» Activity: After reading the entries below, copy word for word the lines from the first through the line containing "(4) CCC(C)=O", and stop there.

» Available data:
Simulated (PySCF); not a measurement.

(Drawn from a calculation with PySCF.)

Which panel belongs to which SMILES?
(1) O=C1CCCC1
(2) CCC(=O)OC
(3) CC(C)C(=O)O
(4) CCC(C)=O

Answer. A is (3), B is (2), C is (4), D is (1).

» Answer area:
Simulated (PySCF); not a measurement.

(Drawn from a calculation with PySCF.)

Which panel belongs to which SMILES?
(1) O=C1CCCC1
(2) CCC(=O)OC
(3) CC(C)C(=O)O
(4) CCC(C)=O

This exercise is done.